*** Opening of Data supplied ***

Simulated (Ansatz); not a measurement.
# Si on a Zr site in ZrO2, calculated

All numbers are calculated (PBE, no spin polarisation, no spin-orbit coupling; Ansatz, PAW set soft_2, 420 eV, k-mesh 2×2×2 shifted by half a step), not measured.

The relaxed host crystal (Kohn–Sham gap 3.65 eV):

*** Close of Data supplied ***

For this exercise, return the material above in full and exactly.

◆ Expected answer:
Simulated (Ansatz); not a measurement.
# Si on a Zr site in ZrO2, calculated

All numbers are calculated (PBE, no spin polarisation, no spin-orbit coupling; Ansatz, PAW set soft_2, 420 eV, k-mesh 2×2×2 shifted by half a step), not measured.

The relaxed host crystal (Kohn–Sham gap 3.65 eV):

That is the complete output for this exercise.